→ **WORK REQUEST**: Quote the material below exactly as written, from the first line to the line that holds "What does the picture show?", endpoints included.

→ **EXCERPTED RECORDS**:
+ + + + + + +

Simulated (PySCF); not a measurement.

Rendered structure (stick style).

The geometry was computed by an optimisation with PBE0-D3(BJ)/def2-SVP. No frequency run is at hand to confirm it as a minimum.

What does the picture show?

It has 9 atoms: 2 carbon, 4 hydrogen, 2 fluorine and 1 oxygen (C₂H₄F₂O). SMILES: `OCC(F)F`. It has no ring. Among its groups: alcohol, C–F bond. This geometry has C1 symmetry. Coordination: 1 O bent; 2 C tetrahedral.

+ + + + + + +

→ **RESULT**:
Simulated (PySCF); not a measurement.

Rendered structure (stick style).

The geometry was computed by an optimisation with PBE0-D3(BJ)/def2-SVP. No frequency run is at hand to confirm it as a minimum.

What does the picture show?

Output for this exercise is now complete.